In the listing below, repeat exactly every line from the first through the line containing "## 4. Full relaxation", with nothing else.

=-=-=

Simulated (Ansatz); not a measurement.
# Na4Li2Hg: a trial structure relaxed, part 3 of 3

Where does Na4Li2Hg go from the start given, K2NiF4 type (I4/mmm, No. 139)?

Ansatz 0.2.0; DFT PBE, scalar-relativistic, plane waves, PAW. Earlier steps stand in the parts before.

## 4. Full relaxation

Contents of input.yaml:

=-=-=

Exercise result:
Simulated (Ansatz); not a measurement.
# Na4Li2Hg: a trial structure relaxed, part 3 of 3

Where does Na4Li2Hg go from the start given, K2NiF4 type (I4/mmm, No. 139)?

Ansatz 0.2.0; DFT PBE, scalar-relativistic, plane waves, PAW. Earlier steps stand in the parts before.

## 4. Full relaxation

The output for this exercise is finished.